#### PROVIDED MATERIAL:
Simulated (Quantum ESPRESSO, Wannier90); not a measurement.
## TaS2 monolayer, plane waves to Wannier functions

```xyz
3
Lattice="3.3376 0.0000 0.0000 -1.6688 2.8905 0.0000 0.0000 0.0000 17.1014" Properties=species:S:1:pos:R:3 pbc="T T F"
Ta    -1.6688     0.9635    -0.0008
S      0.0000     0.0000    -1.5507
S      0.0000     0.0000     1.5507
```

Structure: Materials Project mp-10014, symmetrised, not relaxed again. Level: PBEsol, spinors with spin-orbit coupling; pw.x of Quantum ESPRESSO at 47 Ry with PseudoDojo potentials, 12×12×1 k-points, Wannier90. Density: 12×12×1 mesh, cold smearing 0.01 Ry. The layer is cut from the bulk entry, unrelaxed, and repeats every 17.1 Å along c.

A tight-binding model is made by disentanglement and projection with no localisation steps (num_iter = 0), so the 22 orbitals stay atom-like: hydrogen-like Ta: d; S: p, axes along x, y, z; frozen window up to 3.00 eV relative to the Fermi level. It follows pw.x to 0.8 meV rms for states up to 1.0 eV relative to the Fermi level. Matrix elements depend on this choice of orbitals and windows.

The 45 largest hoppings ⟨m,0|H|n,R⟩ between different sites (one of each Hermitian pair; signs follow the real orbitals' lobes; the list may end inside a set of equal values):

#### WORK INSTRUCTION:
Extract the lines of the preceding material that run from the line with "## TaS2 monolayer, plane" through the line with "A tight-binding model", inclusive, reproducing them exactly and adding nothing.

#### WRITTEN ANSWER:
## TaS2 monolayer, plane waves to Wannier functions

```xyz
3
Lattice="3.3376 0.0000 0.0000 -1.6688 2.8905 0.0000 0.0000 0.0000 17.1014" Properties=species:S:1:pos:R:3 pbc="T T F"
Ta    -1.6688     0.9635    -0.0008
S      0.0000     0.0000    -1.5507
S      0.0000     0.0000     1.5507
```

Structure: Materials Project mp-10014, symmetrised, not relaxed again. Level: PBEsol, spinors with spin-orbit coupling; pw.x of Quantum ESPRESSO at 47 Ry with PseudoDojo potentials, 12×12×1 k-points, Wannier90. Density: 12×12×1 mesh, cold smearing 0.01 Ry. The layer is cut from the bulk entry, unrelaxed, and repeats every 17.1 Å along c.

A tight-binding model is made by disentanglement and projection with no localisation steps (num_iter = 0), so the 22 orbitals stay atom-like: hydrogen-like Ta: d; S: p, axes along x, y, z; frozen window up to 3.00 eV relative to the Fermi level. It follows pw.x to 0.8 meV rms for states up to 1.0 eV relative to the Fermi level. Matrix elements depend on this choice of orbitals and windows.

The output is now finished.